--- Task item ---
Set down exactly the lines in the records below that run from the line with "Solution. gap on" to the line with "from the codes.", inclusive, and nothing more.

━━━ Source information ━━━

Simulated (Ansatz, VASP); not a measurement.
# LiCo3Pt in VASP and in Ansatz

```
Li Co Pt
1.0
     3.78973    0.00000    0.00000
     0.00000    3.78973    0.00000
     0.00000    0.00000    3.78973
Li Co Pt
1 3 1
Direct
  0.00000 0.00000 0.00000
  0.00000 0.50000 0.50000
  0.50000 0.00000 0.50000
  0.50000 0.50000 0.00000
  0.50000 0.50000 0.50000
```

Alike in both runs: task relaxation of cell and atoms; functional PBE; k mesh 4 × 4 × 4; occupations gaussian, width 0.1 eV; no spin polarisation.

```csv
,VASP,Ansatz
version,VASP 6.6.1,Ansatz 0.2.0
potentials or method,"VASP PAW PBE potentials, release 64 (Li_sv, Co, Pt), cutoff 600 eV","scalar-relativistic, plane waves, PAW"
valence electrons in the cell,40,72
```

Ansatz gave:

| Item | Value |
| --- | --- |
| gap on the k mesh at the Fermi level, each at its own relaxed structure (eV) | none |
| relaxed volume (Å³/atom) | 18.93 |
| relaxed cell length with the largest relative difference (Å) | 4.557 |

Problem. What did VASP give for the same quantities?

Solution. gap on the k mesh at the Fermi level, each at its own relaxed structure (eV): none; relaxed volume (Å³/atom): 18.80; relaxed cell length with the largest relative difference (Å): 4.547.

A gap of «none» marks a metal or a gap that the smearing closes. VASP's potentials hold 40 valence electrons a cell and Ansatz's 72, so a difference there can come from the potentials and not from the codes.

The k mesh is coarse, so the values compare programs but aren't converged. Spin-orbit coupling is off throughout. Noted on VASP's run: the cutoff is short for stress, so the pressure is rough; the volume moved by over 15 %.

━━━

--- Task answer ---
Solution. gap on the k mesh at the Fermi level, each at its own relaxed structure (eV): none; relaxed volume (Å³/atom): 18.80; relaxed cell length with the largest relative difference (Å): 4.547.

A gap of «none» marks a metal or a gap that the smearing closes. VASP's potentials hold 40 valence electrons a cell and Ansatz's 72, so a difference there can come from the potentials and not from the codes.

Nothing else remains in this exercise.